▶ **Action item**: Could you copy every record below exactly as it is written?

-- -- --
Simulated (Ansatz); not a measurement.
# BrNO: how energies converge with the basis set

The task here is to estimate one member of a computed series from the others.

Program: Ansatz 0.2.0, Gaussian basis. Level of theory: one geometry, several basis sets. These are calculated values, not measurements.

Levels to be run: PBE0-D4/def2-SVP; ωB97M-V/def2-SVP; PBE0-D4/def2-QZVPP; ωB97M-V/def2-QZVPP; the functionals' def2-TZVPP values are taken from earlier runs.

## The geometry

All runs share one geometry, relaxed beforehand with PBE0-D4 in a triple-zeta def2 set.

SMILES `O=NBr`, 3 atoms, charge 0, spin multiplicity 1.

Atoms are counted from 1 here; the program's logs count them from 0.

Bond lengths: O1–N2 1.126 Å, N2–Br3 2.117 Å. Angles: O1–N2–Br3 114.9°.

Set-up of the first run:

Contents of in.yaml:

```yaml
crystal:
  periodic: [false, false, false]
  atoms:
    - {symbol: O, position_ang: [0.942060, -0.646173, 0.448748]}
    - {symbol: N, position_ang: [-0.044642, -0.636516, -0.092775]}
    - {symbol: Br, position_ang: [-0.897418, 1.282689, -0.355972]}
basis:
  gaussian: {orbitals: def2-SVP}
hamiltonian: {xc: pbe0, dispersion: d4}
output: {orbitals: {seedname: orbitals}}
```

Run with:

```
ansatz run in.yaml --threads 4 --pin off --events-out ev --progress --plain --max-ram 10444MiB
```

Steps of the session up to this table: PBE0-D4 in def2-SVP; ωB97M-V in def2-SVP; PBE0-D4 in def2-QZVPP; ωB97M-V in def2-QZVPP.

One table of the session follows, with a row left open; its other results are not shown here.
-- -- --

▶ **Exercise response**:
Simulated (Ansatz); not a measurement.
# BrNO: how energies converge with the basis set

The task here is to estimate one member of a computed series from the others.

Program: Ansatz 0.2.0, Gaussian basis. Level of theory: one geometry, several basis sets. These are calculated values, not measurements.

Levels to be run: PBE0-D4/def2-SVP; ωB97M-V/def2-SVP; PBE0-D4/def2-QZVPP; ωB97M-V/def2-QZVPP; the functionals' def2-TZVPP values are taken from earlier runs.

## The geometry

All runs share one geometry, relaxed beforehand with PBE0-D4 in a triple-zeta def2 set.

SMILES `O=NBr`, 3 atoms, charge 0, spin multiplicity 1.

Atoms are counted from 1 here; the program's logs count them from 0.

Bond lengths: O1–N2 1.126 Å, N2–Br3 2.117 Å. Angles: O1–N2–Br3 114.9°.

Set-up of the first run:

Contents of in.yaml:

```yaml
crystal:
  periodic: [false, false, false]
  atoms:
    - {symbol: O, position_ang: [0.942060, -0.646173, 0.448748]}
    - {symbol: N, position_ang: [-0.044642, -0.636516, -0.092775]}
    - {symbol: Br, position_ang: [-0.897418, 1.282689, -0.355972]}
basis:
  gaussian: {orbitals: def2-SVP}
hamiltonian: {xc: pbe0, dispersion: d4}
output: {orbitals: {seedname: orbitals}}
```

Run with:

```
ansatz run in.yaml --threads 4 --pin off --events-out ev --progress --plain --max-ram 10444MiB
```

Steps of the session up to this table: PBE0-D4 in def2-SVP; ωB97M-V in def2-SVP; PBE0-D4 in def2-QZVPP; ωB97M-V in def2-QZVPP.

One table of the session follows, with a row left open; its other results are not shown here.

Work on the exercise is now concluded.